Action item —
Reproduce the records below exactly, but only between the lines holding "force: 3.259 eV/Å" and "Run time: 120", inclusive.

..............................

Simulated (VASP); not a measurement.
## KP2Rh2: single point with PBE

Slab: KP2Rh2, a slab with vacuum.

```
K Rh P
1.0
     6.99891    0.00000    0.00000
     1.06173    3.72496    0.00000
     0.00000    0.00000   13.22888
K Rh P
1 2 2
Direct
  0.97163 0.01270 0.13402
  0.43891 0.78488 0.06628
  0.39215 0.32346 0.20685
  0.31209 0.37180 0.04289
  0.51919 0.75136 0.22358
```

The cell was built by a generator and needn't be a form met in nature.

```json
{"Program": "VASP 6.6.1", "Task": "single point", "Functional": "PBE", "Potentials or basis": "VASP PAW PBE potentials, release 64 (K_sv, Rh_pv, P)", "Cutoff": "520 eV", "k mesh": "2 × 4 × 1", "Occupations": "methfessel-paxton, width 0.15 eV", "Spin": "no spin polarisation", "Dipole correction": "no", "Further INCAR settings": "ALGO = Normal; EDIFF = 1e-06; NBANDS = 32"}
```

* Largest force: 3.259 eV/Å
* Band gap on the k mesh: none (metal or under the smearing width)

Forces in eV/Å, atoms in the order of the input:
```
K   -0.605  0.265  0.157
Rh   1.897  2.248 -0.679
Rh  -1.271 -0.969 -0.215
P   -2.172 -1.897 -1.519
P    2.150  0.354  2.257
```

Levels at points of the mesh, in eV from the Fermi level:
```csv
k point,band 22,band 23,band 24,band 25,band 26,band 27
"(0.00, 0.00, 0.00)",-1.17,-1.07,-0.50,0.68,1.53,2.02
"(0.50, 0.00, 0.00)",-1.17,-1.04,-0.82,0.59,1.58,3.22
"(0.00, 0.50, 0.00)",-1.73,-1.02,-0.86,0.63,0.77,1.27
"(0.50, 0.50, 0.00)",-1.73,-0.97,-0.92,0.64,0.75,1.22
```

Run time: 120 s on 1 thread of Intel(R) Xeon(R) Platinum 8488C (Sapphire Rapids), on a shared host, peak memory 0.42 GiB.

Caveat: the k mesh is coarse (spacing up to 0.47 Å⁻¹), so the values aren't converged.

..............................

Your response —
* Largest force: 3.259 eV/Å
* Band gap on the k mesh: none (metal or under the smearing width)

Forces in eV/Å, atoms in the order of the input:
```
K   -0.605  0.265  0.157
Rh   1.897  2.248 -0.679
Rh  -1.271 -0.969 -0.215
P   -2.172 -1.897 -1.519
P    2.150  0.354  2.257
```

Levels at points of the mesh, in eV from the Fermi level:
```csv
k point,band 22,band 23,band 24,band 25,band 26,band 27
"(0.00, 0.00, 0.00)",-1.17,-1.07,-0.50,0.68,1.53,2.02
"(0.50, 0.00, 0.00)",-1.17,-1.04,-0.82,0.59,1.58,3.22
"(0.00, 0.50, 0.00)",-1.73,-1.02,-0.86,0.63,0.77,1.27
"(0.50, 0.50, 0.00)",-1.73,-0.97,-0.92,0.64,0.75,1.22
```

Run time: 120 s on 1 thread of Intel(R) Xeon(R) Platinum 8488C (Sapphire Rapids), on a shared host, peak memory 0.42 GiB.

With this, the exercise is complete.